◆ Work item:
Look below for the line containing "Program: Ansatz 0.2.0."; from there through the line containing "## (1) The starting structure", both lines included, please set down each line exactly and nothing else.

■ ■ ■ ■ ■ ■ ■
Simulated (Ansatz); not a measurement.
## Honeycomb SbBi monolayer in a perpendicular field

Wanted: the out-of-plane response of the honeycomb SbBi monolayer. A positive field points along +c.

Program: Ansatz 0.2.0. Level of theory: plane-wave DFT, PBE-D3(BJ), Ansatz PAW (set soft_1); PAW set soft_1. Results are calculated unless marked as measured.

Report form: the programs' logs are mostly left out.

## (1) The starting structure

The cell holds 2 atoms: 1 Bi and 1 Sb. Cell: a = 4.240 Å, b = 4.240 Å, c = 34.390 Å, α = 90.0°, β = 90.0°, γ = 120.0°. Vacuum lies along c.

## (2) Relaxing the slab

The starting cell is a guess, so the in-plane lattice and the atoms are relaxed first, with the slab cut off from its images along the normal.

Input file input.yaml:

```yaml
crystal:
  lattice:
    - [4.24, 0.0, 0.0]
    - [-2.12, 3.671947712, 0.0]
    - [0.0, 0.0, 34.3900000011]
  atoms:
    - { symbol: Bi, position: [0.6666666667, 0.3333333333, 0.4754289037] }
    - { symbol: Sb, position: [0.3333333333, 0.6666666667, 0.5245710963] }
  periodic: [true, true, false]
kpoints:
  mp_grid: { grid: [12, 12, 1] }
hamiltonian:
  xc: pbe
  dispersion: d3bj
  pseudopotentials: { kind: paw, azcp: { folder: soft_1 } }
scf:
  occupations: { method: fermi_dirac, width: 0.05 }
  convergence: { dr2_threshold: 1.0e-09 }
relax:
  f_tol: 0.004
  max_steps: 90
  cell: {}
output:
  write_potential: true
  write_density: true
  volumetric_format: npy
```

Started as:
■ ■ ■ ■ ■ ■ ■

◆ Task result:
Program: Ansatz 0.2.0. Level of theory: plane-wave DFT, PBE-D3(BJ), Ansatz PAW (set soft_1); PAW set soft_1. Results are calculated unless marked as measured.

Report form: the programs' logs are mostly left out.

## (1) The starting structure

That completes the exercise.